[Supplied information]
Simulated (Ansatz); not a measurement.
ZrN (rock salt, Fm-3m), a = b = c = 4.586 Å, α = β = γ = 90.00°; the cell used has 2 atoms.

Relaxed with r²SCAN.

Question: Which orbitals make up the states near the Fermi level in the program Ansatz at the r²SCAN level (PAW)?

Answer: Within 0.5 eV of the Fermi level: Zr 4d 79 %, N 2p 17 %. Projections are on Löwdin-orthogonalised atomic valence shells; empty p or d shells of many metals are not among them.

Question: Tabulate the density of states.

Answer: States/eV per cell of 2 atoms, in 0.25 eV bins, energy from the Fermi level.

[Requirement] Using the listing above, return word for word each line from the one that has "Answer: Within 0.5" through the one that has "Question: Tabulate the density of states.", and no line outside that range.

[Answer space]
Answer: Within 0.5 eV of the Fermi level: Zr 4d 79 %, N 2p 17 %. Projections are on Löwdin-orthogonalised atomic valence shells; empty p or d shells of many metals are not among them.

Question: Tabulate the density of states.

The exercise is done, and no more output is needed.